══ SUPPLIED DATA

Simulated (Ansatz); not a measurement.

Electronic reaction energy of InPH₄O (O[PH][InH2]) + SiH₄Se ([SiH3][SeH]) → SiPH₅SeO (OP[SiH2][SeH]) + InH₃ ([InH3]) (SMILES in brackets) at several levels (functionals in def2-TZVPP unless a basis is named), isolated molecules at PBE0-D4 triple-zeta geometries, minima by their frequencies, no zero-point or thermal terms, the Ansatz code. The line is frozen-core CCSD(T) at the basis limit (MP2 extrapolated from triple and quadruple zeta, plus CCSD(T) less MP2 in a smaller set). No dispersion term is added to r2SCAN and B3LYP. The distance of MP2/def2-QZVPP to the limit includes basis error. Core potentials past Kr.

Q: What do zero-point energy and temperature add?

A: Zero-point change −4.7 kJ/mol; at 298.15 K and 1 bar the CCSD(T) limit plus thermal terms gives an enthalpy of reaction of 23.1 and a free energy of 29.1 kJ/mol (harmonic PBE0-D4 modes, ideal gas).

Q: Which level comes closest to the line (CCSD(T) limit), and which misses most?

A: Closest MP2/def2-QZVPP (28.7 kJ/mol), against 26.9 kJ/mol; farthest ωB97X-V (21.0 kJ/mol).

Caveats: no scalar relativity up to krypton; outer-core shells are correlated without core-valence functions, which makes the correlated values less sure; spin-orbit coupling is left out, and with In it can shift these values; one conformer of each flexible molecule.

════

- **WORK REQUEST**:
Return the whole of the data, character for character.

- **EXERCISE ANSWER**:
Simulated (Ansatz); not a measurement.

Electronic reaction energy of InPH₄O (O[PH][InH2]) + SiH₄Se ([SiH3][SeH]) → SiPH₅SeO (OP[SiH2][SeH]) + InH₃ ([InH3]) (SMILES in brackets) at several levels (functionals in def2-TZVPP unless a basis is named), isolated molecules at PBE0-D4 triple-zeta geometries, minima by their frequencies, no zero-point or thermal terms, the Ansatz code. The line is frozen-core CCSD(T) at the basis limit (MP2 extrapolated from triple and quadruple zeta, plus CCSD(T) less MP2 in a smaller set). No dispersion term is added to r2SCAN and B3LYP. The distance of MP2/def2-QZVPP to the limit includes basis error. Core potentials past Kr.

Q: What do zero-point energy and temperature add?

A: Zero-point change −4.7 kJ/mol; at 298.15 K and 1 bar the CCSD(T) limit plus thermal terms gives an enthalpy of reaction of 23.1 and a free energy of 29.1 kJ/mol (harmonic PBE0-D4 modes, ideal gas).

Q: Which level comes closest to the line (CCSD(T) limit), and which misses most?

A: Closest MP2/def2-QZVPP (28.7 kJ/mol), against 26.9 kJ/mol; farthest ωB97X-V (21.0 kJ/mol).

Caveats: no scalar relativity up to krypton; outer-core shells are correlated without core-valence functions, which makes the correlated values less sure; spin-orbit coupling is left out, and with In it can shift these values; one conformer of each flexible molecule.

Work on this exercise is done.